- _Activity_
Below is a listing from which only part is wanted; return exactly the lines from the one with "Q: And for Cl-35" up to and including the one with "An axis of threefold".

- _Source information_
=====

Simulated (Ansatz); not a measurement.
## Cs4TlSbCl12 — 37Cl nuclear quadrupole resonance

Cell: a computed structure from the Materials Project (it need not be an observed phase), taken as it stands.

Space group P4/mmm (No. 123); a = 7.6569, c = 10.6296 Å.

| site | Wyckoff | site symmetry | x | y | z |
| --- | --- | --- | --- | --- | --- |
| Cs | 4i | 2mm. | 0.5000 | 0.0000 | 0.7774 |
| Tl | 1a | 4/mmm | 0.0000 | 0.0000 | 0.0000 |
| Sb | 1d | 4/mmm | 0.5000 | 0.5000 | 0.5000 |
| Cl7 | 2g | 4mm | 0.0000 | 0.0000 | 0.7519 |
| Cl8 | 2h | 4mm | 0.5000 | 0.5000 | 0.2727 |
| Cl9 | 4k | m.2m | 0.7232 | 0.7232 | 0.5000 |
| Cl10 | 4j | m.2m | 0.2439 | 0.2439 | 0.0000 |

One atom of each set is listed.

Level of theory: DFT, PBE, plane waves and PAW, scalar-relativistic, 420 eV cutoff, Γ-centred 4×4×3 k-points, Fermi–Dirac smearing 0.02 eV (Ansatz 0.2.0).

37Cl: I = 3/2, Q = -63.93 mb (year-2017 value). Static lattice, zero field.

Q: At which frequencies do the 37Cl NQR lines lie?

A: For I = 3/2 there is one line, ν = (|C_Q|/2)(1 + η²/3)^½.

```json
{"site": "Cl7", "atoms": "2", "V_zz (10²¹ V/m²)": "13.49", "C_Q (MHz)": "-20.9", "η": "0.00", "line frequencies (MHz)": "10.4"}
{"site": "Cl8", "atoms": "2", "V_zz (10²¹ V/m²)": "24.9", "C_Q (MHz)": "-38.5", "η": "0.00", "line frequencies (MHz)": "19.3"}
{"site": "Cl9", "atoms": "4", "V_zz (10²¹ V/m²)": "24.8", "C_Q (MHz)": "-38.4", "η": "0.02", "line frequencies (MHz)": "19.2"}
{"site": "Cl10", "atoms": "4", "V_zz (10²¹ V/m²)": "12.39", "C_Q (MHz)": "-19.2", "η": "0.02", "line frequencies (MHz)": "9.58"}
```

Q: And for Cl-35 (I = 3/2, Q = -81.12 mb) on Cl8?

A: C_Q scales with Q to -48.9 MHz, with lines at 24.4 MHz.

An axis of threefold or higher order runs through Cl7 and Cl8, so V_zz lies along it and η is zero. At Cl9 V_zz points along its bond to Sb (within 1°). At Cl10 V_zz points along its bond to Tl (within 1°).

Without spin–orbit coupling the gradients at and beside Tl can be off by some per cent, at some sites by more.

=====

- _Your response_
Q: And for Cl-35 (I = 3/2, Q = -81.12 mb) on Cl8?

A: C_Q scales with Q to -48.9 MHz, with lines at 24.4 MHz.

An axis of threefold or higher order runs through Cl7 and Cl8, so V_zz lies along it and η is zero. At Cl9 V_zz points along its bond to Sb (within 1°). At Cl10 V_zz points along its bond to Tl (within 1°).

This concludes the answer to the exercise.